↓↓↓
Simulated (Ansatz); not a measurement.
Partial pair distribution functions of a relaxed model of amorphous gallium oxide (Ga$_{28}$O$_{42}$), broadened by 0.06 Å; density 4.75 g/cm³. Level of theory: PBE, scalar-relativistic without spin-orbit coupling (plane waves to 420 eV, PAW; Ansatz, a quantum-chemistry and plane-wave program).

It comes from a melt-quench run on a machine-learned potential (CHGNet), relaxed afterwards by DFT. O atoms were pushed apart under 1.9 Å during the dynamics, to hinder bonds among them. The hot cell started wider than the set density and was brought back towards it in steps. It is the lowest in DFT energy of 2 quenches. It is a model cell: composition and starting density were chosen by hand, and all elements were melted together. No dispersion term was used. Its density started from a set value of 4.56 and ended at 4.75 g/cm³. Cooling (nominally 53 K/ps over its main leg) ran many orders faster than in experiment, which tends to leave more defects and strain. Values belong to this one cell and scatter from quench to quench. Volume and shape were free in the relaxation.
↑↑↑

### Required action
Output the listing exactly. Leave no line out.

### Answer section
Simulated (Ansatz); not a measurement.
Partial pair distribution functions of a relaxed model of amorphous gallium oxide (Ga$_{28}$O$_{42}$), broadened by 0.06 Å; density 4.75 g/cm³. Level of theory: PBE, scalar-relativistic without spin-orbit coupling (plane waves to 420 eV, PAW; Ansatz, a quantum-chemistry and plane-wave program).

It comes from a melt-quench run on a machine-learned potential (CHGNet), relaxed afterwards by DFT. O atoms were pushed apart under 1.9 Å during the dynamics, to hinder bonds among them. The hot cell started wider than the set density and was brought back towards it in steps. It is the lowest in DFT energy of 2 quenches. It is a model cell: composition and starting density were chosen by hand, and all elements were melted together. No dispersion term was used. Its density started from a set value of 4.56 and ended at 4.75 g/cm³. Cooling (nominally 53 K/ps over its main leg) ran many orders faster than in experiment, which tends to leave more defects and strain. Values belong to this one cell and scatter from quench to quench. Volume and shape were free in the relaxation.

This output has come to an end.